━━━━━ Record extracts

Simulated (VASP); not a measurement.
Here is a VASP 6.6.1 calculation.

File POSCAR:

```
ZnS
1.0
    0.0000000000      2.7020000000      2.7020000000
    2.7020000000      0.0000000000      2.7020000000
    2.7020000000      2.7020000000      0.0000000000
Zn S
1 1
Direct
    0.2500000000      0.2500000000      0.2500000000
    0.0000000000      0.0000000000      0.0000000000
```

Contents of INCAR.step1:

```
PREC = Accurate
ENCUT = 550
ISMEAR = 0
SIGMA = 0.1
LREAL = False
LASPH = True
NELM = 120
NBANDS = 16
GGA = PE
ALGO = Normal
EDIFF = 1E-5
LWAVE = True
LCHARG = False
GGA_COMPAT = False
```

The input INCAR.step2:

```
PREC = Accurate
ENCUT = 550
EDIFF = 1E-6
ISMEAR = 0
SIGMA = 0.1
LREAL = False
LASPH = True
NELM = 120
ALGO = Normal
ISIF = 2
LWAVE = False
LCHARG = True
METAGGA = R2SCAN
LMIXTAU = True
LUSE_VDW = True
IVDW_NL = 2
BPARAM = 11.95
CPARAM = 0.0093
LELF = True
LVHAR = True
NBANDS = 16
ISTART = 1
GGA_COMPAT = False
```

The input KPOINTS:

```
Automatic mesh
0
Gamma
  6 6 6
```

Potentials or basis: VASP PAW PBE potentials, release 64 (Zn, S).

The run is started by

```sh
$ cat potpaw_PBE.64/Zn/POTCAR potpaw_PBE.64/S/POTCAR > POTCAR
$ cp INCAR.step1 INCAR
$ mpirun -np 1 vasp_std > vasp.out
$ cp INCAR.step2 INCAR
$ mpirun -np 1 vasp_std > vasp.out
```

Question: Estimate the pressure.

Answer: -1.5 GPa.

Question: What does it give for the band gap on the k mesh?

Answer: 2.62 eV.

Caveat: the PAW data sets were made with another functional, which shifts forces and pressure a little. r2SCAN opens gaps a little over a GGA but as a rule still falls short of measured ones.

━━━━━━━━━━

Work item:
Look above for the line holding "Potentials or basis: VASP". Print it and every line after it, exactly, through the line holding "Answer: 2.62 eV.".

Problem solution:
Potentials or basis: VASP PAW PBE potentials, release 64 (Zn, S).

The run is started by

```sh
$ cat potpaw_PBE.64/Zn/POTCAR potpaw_PBE.64/S/POTCAR > POTCAR
$ cp INCAR.step1 INCAR
$ mpirun -np 1 vasp_std > vasp.out
$ cp INCAR.step2 INCAR
$ mpirun -np 1 vasp_std > vasp.out
```

Question: Estimate the pressure.

Answer: -1.5 GPa.

Question: What does it give for the band gap on the k mesh?

Answer: 2.62 eV.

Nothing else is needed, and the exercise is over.